# Requirement:
Transcribe the listing below in its entirety.

--- START ---
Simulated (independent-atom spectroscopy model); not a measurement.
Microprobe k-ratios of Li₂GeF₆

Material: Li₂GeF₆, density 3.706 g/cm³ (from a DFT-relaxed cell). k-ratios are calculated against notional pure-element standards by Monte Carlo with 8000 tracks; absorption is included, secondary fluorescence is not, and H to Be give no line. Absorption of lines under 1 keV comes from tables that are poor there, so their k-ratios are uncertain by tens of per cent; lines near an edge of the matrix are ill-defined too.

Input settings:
--- END ---

# Written reply:
Simulated (independent-atom spectroscopy model); not a measurement.
Microprobe k-ratios of Li₂GeF₆

Material: Li₂GeF₆, density 3.706 g/cm³ (from a DFT-relaxed cell). k-ratios are calculated against notional pure-element standards by Monte Carlo with 8000 tracks; absorption is included, secondary fluorescence is not, and H to Be give no line. Absorption of lines under 1 keV comes from tables that are poor there, so their k-ratios are uncertain by tens of per cent; lines near an edge of the matrix are ill-defined too.

Input settings:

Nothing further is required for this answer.